####################

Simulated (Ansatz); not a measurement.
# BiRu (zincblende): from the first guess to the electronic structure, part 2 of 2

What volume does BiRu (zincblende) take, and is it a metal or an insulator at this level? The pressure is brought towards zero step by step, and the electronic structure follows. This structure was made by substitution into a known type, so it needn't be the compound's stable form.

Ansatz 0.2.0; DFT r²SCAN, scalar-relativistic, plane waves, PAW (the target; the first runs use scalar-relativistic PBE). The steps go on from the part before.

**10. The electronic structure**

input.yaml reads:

####################

Action item
Everything in the listing must be reproduced exactly; please include every line.

Response area
Simulated (Ansatz); not a measurement.
# BiRu (zincblende): from the first guess to the electronic structure, part 2 of 2

What volume does BiRu (zincblende) take, and is it a metal or an insulator at this level? The pressure is brought towards zero step by step, and the electronic structure follows. This structure was made by substitution into a known type, so it needn't be the compound's stable form.

Ansatz 0.2.0; DFT r²SCAN, scalar-relativistic, plane waves, PAW (the target; the first runs use scalar-relativistic PBE). The steps go on from the part before.

**10. The electronic structure**

input.yaml reads:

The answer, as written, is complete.